**Work task**:
Leave no line out. Transcribe the whole listing exactly.

**Excerpted records**:

___

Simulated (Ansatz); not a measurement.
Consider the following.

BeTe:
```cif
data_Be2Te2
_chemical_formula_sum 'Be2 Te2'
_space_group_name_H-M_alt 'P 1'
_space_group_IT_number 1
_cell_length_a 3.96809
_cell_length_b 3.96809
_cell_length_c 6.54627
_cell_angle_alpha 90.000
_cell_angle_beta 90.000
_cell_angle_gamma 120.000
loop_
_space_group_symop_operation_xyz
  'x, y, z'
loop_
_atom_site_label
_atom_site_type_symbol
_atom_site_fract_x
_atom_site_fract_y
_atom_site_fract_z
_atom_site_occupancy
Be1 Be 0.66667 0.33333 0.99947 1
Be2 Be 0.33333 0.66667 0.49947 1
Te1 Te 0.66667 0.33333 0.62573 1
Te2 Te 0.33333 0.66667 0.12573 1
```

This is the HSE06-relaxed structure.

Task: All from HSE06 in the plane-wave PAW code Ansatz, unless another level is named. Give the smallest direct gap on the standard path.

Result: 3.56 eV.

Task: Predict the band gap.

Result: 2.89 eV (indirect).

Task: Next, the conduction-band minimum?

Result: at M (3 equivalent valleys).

___

**Task answer**:
Simulated (Ansatz); not a measurement.
Consider the following.

BeTe:
```cif
data_Be2Te2
_chemical_formula_sum 'Be2 Te2'
_space_group_name_H-M_alt 'P 1'
_space_group_IT_number 1
_cell_length_a 3.96809
_cell_length_b 3.96809
_cell_length_c 6.54627
_cell_angle_alpha 90.000
_cell_angle_beta 90.000
_cell_angle_gamma 120.000
loop_
_space_group_symop_operation_xyz
  'x, y, z'
loop_
_atom_site_label
_atom_site_type_symbol
_atom_site_fract_x
_atom_site_fract_y
_atom_site_fract_z
_atom_site_occupancy
Be1 Be 0.66667 0.33333 0.99947 1
Be2 Be 0.33333 0.66667 0.49947 1
Te1 Te 0.66667 0.33333 0.62573 1
Te2 Te 0.33333 0.66667 0.12573 1
```

This is the HSE06-relaxed structure.

Task: All from HSE06 in the plane-wave PAW code Ansatz, unless another level is named. Give the smallest direct gap on the standard path.

Result: 3.56 eV.

Task: Predict the band gap.

Result: 2.89 eV (indirect).

Task: Next, the conduction-band minimum?

Result: at M (3 equivalent valleys).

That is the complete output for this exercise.